━━━━━━━━━━━━━━━━━━━━━━━━━━━━━━
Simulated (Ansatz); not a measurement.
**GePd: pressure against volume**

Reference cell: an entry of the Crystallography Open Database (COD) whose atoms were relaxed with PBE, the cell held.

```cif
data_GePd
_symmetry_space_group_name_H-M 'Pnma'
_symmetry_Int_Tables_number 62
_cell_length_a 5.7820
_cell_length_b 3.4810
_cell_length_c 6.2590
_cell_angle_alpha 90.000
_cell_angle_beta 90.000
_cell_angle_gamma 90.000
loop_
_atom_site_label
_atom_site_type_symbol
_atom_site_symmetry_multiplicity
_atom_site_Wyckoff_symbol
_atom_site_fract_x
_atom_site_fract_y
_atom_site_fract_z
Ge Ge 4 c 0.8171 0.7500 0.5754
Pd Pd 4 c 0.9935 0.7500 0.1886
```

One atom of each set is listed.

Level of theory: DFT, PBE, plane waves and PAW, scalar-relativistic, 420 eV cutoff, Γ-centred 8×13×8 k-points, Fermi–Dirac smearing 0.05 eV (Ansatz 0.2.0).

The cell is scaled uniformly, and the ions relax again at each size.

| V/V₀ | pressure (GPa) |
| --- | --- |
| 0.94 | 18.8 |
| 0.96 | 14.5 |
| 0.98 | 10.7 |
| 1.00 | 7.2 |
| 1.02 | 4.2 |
━━━━━━━━━━━━━━━━━━━━━━━━━━━━━━

◆ REQUIRED ACTION
From the first line to the last, write out the data exactly.

◆ SOLUTION
Simulated (Ansatz); not a measurement.
**GePd: pressure against volume**

Reference cell: an entry of the Crystallography Open Database (COD) whose atoms were relaxed with PBE, the cell held.

```cif
data_GePd
_symmetry_space_group_name_H-M 'Pnma'
_symmetry_Int_Tables_number 62
_cell_length_a 5.7820
_cell_length_b 3.4810
_cell_length_c 6.2590
_cell_angle_alpha 90.000
_cell_angle_beta 90.000
_cell_angle_gamma 90.000
loop_
_atom_site_label
_atom_site_type_symbol
_atom_site_symmetry_multiplicity
_atom_site_Wyckoff_symbol
_atom_site_fract_x
_atom_site_fract_y
_atom_site_fract_z
Ge Ge 4 c 0.8171 0.7500 0.5754
Pd Pd 4 c 0.9935 0.7500 0.1886
```

One atom of each set is listed.

Level of theory: DFT, PBE, plane waves and PAW, scalar-relativistic, 420 eV cutoff, Γ-centred 8×13×8 k-points, Fermi–Dirac smearing 0.05 eV (Ansatz 0.2.0).

The cell is scaled uniformly, and the ions relax again at each size.

| V/V₀ | pressure (GPa) |
| --- | --- |
| 0.94 | 18.8 |
| 0.96 | 14.5 |
| 0.98 | 10.7 |
| 1.00 | 7.2 |
| 1.02 | 4.2 |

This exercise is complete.